> TASK ITEM
Look through the material below. Return exactly the lines from the one with "Runs on SnO2." through the one with "the first run**", both included.

> LISTED RECORDS
******

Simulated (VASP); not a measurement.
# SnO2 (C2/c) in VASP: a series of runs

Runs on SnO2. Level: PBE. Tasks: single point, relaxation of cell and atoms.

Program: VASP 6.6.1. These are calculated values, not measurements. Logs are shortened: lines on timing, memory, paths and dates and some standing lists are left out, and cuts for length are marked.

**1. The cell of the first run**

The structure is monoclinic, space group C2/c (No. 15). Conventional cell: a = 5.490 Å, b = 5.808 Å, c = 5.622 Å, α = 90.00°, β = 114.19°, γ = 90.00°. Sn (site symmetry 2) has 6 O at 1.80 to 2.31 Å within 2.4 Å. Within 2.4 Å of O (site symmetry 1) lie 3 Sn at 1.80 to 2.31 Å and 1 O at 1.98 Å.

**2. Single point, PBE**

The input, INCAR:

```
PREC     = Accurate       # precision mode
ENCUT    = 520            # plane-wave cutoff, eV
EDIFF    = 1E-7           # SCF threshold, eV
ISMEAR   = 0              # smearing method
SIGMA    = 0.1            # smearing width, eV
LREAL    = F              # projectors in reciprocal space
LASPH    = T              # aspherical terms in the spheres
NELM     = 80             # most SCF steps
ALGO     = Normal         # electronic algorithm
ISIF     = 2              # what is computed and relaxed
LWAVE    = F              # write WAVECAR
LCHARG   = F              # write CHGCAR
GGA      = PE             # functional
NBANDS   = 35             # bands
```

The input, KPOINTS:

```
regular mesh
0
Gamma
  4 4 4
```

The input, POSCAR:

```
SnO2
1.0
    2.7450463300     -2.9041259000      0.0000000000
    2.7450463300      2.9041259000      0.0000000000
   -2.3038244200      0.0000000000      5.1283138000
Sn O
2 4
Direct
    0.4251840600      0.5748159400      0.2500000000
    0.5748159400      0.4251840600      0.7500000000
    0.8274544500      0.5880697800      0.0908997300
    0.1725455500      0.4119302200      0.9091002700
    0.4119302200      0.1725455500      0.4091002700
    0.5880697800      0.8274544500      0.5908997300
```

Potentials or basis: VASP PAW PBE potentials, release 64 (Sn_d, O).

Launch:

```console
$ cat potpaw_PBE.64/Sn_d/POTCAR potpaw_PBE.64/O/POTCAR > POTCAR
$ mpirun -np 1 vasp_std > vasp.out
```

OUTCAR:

******

> YOUR RESPONSE
Runs on SnO2. Level: PBE. Tasks: single point, relaxation of cell and atoms.

Program: VASP 6.6.1. These are calculated values, not measurements. Logs are shortened: lines on timing, memory, paths and dates and some standing lists are left out, and cuts for length are marked.

**1. The cell of the first run**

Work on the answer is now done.